◆ **Work request**
Nothing but the lines from the start of the records through the line that contains "of the cell)**" is to be copied, and each is to be copied exactly.

◆ **Stored data**
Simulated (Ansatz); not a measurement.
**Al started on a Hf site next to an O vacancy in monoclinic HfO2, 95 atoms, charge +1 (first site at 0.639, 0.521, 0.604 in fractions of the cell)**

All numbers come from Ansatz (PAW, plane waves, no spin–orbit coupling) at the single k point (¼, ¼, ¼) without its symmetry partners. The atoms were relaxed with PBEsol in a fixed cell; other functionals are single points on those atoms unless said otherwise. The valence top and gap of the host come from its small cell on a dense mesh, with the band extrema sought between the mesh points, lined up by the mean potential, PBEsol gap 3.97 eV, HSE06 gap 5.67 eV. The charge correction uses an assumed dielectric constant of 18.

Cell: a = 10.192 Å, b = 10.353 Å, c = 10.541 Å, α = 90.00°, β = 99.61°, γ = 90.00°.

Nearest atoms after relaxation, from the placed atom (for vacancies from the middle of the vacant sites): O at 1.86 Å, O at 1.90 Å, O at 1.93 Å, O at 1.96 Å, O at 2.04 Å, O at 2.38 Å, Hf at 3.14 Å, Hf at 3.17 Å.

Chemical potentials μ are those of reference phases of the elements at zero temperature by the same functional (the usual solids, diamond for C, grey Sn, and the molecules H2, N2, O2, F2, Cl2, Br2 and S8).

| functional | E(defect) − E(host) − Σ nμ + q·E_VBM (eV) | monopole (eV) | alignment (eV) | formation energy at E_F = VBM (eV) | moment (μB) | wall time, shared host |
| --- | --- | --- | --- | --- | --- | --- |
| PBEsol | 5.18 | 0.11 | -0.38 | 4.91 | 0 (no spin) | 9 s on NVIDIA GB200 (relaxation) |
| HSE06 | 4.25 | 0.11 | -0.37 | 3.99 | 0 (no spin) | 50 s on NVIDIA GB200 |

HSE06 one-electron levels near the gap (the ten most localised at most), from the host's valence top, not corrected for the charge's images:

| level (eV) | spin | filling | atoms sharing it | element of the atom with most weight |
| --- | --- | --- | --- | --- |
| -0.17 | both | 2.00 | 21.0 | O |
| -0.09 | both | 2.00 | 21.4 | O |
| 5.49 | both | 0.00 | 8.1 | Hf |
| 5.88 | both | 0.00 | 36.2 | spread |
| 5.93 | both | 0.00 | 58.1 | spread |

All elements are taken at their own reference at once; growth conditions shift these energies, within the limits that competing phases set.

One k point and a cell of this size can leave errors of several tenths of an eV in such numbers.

◆ **Answer section**
Simulated (Ansatz); not a measurement.
**Al started on a Hf site next to an O vacancy in monoclinic HfO2, 95 atoms, charge +1 (first site at 0.639, 0.521, 0.604 in fractions of the cell)**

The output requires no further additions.